= EXERCISE =
Transcribe every record exactly as it appears.

= DATA RECORDS =
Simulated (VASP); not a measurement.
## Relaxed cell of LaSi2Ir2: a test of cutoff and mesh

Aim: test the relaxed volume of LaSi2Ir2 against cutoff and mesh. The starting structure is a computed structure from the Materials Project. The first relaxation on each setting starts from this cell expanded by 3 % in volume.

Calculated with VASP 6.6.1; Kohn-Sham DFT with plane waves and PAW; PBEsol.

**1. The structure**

= ANSWER SECTION =
Simulated (VASP); not a measurement.
## Relaxed cell of LaSi2Ir2: a test of cutoff and mesh

Aim: test the relaxed volume of LaSi2Ir2 against cutoff and mesh. The starting structure is a computed structure from the Materials Project. The first relaxation on each setting starts from this cell expanded by 3 % in volume.

Calculated with VASP 6.6.1; Kohn-Sham DFT with plane waves and PAW; PBEsol.

**1. The structure**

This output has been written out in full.